RAW DATA
++++++++++++++++++++

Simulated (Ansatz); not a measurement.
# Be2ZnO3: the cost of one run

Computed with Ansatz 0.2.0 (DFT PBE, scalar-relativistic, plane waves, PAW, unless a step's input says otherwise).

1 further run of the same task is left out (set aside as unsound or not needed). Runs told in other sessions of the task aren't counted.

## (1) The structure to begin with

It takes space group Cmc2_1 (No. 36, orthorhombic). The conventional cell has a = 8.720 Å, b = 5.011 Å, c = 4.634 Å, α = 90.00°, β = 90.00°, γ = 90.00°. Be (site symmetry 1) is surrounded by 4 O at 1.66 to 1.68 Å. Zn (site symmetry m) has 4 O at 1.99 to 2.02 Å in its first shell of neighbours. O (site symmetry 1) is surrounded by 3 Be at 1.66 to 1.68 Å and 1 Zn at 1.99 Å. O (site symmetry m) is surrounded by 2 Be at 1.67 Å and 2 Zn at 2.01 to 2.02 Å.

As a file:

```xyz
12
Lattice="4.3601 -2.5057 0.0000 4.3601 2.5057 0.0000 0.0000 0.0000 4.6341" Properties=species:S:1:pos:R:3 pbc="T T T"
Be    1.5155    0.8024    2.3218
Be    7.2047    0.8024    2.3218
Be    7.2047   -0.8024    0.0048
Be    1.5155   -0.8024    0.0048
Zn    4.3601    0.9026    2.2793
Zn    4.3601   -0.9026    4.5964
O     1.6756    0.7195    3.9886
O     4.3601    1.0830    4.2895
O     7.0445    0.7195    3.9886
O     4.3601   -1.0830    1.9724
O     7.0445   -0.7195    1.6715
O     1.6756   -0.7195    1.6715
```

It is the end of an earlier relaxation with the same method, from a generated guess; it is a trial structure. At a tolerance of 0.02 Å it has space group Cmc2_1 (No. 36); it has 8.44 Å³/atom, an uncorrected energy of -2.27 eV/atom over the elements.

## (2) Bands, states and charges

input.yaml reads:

++++++++++++++++++++

ACTIVITY
Quote the records above from their first line through the line containing "Computed with Ansatz", both ends included.

EXERCISE ANSWER
Simulated (Ansatz); not a measurement.
# Be2ZnO3: the cost of one run

Computed with Ansatz 0.2.0 (DFT PBE, scalar-relativistic, plane waves, PAW, unless a step's input says otherwise).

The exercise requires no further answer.